━━ RECORDED DATA ━━

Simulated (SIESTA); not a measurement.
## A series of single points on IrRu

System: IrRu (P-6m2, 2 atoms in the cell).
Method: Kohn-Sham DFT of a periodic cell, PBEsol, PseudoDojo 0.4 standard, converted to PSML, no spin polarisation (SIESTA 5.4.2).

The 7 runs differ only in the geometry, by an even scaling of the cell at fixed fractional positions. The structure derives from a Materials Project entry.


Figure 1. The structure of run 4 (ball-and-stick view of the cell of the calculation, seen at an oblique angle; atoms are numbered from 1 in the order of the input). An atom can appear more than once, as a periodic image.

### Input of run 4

━━━

■ WORK ORDER ■
From the material above, copy exactly the lines between the line holding "Method: Kohn-Sham DFT" and the line holding "Figure 1. The", inclusive, and only those.

■ WRITTEN RESPONSE ■
Method: Kohn-Sham DFT of a periodic cell, PBEsol, PseudoDojo 0.4 standard, converted to PSML, no spin polarisation (SIESTA 5.4.2).

The 7 runs differ only in the geometry, by an even scaling of the cell at fixed fractional positions. The structure derives from a Materials Project entry.


Figure 1. The structure of run 4 (ball-and-stick view of the cell of the calculation, seen at an oblique angle; atoms are numbered from 1 in the order of the input). An atom can appear more than once, as a periodic image.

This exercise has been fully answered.